◆ WORK TASK: Take the material below from its first line through the line containing "along the run?**" and, please, write those lines again exactly.

◆ SUPPLIED DATA:
----------

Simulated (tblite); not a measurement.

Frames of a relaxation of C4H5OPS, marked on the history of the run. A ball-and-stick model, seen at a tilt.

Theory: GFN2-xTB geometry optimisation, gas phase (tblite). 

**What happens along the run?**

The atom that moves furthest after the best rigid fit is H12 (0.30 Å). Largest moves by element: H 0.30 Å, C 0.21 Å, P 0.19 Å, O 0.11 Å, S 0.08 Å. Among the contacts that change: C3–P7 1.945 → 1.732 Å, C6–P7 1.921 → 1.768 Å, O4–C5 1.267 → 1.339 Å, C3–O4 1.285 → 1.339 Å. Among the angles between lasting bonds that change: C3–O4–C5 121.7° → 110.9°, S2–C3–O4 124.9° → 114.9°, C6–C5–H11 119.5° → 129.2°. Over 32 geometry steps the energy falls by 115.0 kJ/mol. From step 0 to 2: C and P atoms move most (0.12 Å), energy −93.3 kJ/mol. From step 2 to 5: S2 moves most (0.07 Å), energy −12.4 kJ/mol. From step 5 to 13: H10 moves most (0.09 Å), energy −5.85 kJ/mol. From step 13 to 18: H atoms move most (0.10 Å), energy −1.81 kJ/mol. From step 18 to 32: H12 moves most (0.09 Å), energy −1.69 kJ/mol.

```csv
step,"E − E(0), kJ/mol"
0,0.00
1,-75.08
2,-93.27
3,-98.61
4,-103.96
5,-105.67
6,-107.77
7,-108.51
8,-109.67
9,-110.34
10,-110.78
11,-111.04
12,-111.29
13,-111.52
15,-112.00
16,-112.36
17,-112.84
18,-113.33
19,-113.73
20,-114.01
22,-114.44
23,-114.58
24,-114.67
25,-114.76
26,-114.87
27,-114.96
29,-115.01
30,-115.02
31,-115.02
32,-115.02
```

----------

◆ EXERCISE RESULT:
Simulated (tblite); not a measurement.

Frames of a relaxation of C4H5OPS, marked on the history of the run. A ball-and-stick model, seen at a tilt.

Theory: GFN2-xTB geometry optimisation, gas phase (tblite). 

**What happens along the run?**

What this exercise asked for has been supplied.